__Dataset__:
● ● ●

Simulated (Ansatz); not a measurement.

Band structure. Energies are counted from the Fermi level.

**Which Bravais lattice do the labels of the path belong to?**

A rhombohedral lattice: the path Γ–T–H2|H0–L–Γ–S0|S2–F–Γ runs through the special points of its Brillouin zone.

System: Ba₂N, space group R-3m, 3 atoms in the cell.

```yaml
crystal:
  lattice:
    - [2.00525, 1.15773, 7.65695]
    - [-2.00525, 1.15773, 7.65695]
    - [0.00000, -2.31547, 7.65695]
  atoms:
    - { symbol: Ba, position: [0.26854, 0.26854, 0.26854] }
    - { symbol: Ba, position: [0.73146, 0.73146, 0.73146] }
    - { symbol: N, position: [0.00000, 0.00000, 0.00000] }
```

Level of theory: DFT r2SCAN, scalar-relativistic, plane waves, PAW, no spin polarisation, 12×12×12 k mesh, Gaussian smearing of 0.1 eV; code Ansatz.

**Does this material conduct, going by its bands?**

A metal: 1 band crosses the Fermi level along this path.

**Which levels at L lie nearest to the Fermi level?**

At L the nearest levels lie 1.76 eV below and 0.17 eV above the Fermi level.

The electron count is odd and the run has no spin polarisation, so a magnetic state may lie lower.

● ● ●

__Work request__:
When you reach the line containing "the Fermi level?**" in the data above, start copying exactly, and stop after the line containing "At L the nearest".

__Exercise output__:
**Which levels at L lie nearest to the Fermi level?**

At L the nearest levels lie 1.76 eV below and 0.17 eV above the Fermi level.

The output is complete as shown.